»»

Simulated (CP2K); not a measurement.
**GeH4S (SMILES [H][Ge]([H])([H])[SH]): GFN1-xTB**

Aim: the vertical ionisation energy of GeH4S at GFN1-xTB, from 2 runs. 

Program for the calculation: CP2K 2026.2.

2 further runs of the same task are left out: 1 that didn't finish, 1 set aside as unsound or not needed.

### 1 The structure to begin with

««

_Work item_:
Copy the records exactly.

_Exercise result_:
Simulated (CP2K); not a measurement.
**GeH4S (SMILES [H][Ge]([H])([H])[SH]): GFN1-xTB**

Aim: the vertical ionisation energy of GeH4S at GFN1-xTB, from 2 runs. 

Program for the calculation: CP2K 2026.2.

2 further runs of the same task are left out: 1 that didn't finish, 1 set aside as unsound or not needed.

### 1 The structure to begin with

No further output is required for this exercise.